> [WORK ITEM] Output the opening lines of the records exactly. End with the line that contains "CH2FNOSi has 7".

> [EXTRACTED RECORDS]
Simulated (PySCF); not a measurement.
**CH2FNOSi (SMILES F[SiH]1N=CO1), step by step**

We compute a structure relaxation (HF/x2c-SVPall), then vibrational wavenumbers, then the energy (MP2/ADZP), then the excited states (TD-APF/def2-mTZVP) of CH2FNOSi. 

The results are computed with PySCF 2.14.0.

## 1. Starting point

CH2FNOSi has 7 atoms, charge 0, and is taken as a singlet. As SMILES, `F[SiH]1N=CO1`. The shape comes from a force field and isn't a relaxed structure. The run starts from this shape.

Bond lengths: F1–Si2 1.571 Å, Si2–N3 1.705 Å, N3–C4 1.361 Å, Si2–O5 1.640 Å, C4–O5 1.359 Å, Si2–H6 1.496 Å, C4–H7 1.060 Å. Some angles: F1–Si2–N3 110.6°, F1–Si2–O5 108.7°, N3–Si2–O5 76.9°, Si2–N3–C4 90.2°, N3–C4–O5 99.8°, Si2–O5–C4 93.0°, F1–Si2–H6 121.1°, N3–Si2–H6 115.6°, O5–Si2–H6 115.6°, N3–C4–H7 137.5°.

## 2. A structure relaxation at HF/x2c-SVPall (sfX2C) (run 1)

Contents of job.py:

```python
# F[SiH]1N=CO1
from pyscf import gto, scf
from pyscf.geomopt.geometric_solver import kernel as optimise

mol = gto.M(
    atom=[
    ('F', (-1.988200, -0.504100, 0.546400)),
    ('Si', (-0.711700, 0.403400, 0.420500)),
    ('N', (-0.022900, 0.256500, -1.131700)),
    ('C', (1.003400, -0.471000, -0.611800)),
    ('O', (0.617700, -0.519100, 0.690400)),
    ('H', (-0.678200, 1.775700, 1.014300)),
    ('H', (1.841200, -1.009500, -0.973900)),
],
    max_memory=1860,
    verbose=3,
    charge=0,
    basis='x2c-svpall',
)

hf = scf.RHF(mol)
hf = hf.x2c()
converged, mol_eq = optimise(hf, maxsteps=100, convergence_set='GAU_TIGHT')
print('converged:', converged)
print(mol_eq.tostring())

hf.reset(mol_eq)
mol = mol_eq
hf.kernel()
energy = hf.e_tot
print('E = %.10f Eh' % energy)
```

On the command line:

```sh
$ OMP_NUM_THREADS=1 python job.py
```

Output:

> [EXERCISE RESPONSE]
Simulated (PySCF); not a measurement.
**CH2FNOSi (SMILES F[SiH]1N=CO1), step by step**

We compute a structure relaxation (HF/x2c-SVPall), then vibrational wavenumbers, then the energy (MP2/ADZP), then the excited states (TD-APF/def2-mTZVP) of CH2FNOSi. 

The results are computed with PySCF 2.14.0.

## 1. Starting point

CH2FNOSi has 7 atoms, charge 0, and is taken as a singlet. As SMILES, `F[SiH]1N=CO1`. The shape comes from a force field and isn't a relaxed structure. The run starts from this shape.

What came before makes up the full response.